**Work item**
Please give the data again in full, exactly as provided.

+-------+

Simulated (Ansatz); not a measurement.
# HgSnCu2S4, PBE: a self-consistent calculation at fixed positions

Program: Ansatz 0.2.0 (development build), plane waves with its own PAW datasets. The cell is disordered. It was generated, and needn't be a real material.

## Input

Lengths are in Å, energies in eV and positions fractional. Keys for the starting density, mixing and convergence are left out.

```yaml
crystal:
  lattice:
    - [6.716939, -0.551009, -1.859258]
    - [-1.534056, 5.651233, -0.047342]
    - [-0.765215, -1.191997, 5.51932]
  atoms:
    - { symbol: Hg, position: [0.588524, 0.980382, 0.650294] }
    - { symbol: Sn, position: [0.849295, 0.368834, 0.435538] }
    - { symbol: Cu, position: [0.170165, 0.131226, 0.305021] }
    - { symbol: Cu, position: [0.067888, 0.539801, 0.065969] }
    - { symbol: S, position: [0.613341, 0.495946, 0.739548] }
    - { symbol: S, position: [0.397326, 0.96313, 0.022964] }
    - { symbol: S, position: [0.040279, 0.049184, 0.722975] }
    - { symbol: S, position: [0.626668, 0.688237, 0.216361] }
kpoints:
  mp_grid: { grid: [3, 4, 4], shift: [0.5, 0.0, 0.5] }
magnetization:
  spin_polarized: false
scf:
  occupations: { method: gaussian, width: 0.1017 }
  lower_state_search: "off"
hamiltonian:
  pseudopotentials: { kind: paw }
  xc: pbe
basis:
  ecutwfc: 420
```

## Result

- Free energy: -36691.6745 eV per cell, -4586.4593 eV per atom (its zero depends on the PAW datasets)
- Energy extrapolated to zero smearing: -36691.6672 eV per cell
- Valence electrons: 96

+-------+

**Task solution**
Simulated (Ansatz); not a measurement.
# HgSnCu2S4, PBE: a self-consistent calculation at fixed positions

Program: Ansatz 0.2.0 (development build), plane waves with its own PAW datasets. The cell is disordered. It was generated, and needn't be a real material.

## Input

Lengths are in Å, energies in eV and positions fractional. Keys for the starting density, mixing and convergence are left out.

```yaml
crystal:
  lattice:
    - [6.716939, -0.551009, -1.859258]
    - [-1.534056, 5.651233, -0.047342]
    - [-0.765215, -1.191997, 5.51932]
  atoms:
    - { symbol: Hg, position: [0.588524, 0.980382, 0.650294] }
    - { symbol: Sn, position: [0.849295, 0.368834, 0.435538] }
    - { symbol: Cu, position: [0.170165, 0.131226, 0.305021] }
    - { symbol: Cu, position: [0.067888, 0.539801, 0.065969] }
    - { symbol: S, position: [0.613341, 0.495946, 0.739548] }
    - { symbol: S, position: [0.397326, 0.96313, 0.022964] }
    - { symbol: S, position: [0.040279, 0.049184, 0.722975] }
    - { symbol: S, position: [0.626668, 0.688237, 0.216361] }
kpoints:
  mp_grid: { grid: [3, 4, 4], shift: [0.5, 0.0, 0.5] }
magnetization:
  spin_polarized: false
scf:
  occupations: { method: gaussian, width: 0.1017 }
  lower_state_search: "off"
hamiltonian:
  pseudopotentials: { kind: paw }
  xc: pbe
basis:
  ecutwfc: 420
```

## Result

- Free energy: -36691.6745 eV per cell, -4586.4593 eV per atom (its zero depends on the PAW datasets)
- Energy extrapolated to zero smearing: -36691.6672 eV per cell
- Valence electrons: 96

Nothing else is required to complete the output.